Your reply should consist solely of the lines from the start of the material below through the line containing "in real solids.", reproduced exactly.

START Records provided

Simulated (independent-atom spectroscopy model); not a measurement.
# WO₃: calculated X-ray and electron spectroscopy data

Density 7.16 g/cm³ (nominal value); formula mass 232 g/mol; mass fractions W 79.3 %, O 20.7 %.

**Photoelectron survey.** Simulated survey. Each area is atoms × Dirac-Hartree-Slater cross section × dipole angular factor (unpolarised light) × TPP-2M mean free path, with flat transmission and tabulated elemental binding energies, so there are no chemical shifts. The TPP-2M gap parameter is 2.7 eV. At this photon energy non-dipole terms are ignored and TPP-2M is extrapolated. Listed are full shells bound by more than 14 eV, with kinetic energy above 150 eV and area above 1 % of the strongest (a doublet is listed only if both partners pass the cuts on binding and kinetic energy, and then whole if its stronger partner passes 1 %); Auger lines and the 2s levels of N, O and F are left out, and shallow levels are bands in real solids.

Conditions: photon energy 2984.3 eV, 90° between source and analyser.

END Records provided

Exercise output:
Simulated (independent-atom spectroscopy model); not a measurement.
# WO₃: calculated X-ray and electron spectroscopy data

Density 7.16 g/cm³ (nominal value); formula mass 232 g/mol; mass fractions W 79.3 %, O 20.7 %.

**Photoelectron survey.** Simulated survey. Each area is atoms × Dirac-Hartree-Slater cross section × dipole angular factor (unpolarised light) × TPP-2M mean free path, with flat transmission and tabulated elemental binding energies, so there are no chemical shifts. The TPP-2M gap parameter is 2.7 eV. At this photon energy non-dipole terms are ignored and TPP-2M is extrapolated. Listed are full shells bound by more than 14 eV, with kinetic energy above 150 eV and area above 1 % of the strongest (a doublet is listed only if both partners pass the cuts on binding and kinetic energy, and then whole if its stronger partner passes 1 %); Auger lines and the 2s levels of N, O and F are left out, and shallow levels are bands in real solids.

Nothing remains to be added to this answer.